Activity — Once the data has been read, restate all of it exactly.

Supplied entries —
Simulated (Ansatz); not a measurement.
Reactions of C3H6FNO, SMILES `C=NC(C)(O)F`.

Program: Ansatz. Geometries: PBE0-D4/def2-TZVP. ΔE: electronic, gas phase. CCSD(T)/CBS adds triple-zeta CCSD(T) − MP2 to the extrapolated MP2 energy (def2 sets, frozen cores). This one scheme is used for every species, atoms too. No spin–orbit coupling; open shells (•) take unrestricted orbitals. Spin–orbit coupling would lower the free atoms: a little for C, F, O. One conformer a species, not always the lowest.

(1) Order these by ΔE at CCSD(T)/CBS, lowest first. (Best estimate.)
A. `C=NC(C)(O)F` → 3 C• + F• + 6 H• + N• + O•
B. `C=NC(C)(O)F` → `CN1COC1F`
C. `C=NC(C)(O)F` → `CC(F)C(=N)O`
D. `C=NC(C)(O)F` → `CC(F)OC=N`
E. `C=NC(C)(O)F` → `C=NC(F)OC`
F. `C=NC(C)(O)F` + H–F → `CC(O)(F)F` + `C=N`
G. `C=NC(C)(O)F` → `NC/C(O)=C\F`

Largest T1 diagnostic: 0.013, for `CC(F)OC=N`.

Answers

Your solution —
Simulated (Ansatz); not a measurement.
Reactions of C3H6FNO, SMILES `C=NC(C)(O)F`.

Program: Ansatz. Geometries: PBE0-D4/def2-TZVP. ΔE: electronic, gas phase. CCSD(T)/CBS adds triple-zeta CCSD(T) − MP2 to the extrapolated MP2 energy (def2 sets, frozen cores). This one scheme is used for every species, atoms too. No spin–orbit coupling; open shells (•) take unrestricted orbitals. Spin–orbit coupling would lower the free atoms: a little for C, F, O. One conformer a species, not always the lowest.

(1) Order these by ΔE at CCSD(T)/CBS, lowest first. (Best estimate.)
A. `C=NC(C)(O)F` → 3 C• + F• + 6 H• + N• + O•
B. `C=NC(C)(O)F` → `CN1COC1F`
C. `C=NC(C)(O)F` → `CC(F)C(=N)O`
D. `C=NC(C)(O)F` → `CC(F)OC=N`
E. `C=NC(C)(O)F` → `C=NC(F)OC`
F. `C=NC(C)(O)F` + H–F → `CC(O)(F)F` + `C=N`
G. `C=NC(C)(O)F` → `NC/C(O)=C\F`

Largest T1 diagnostic: 0.013, for `CC(F)OC=N`.

Answers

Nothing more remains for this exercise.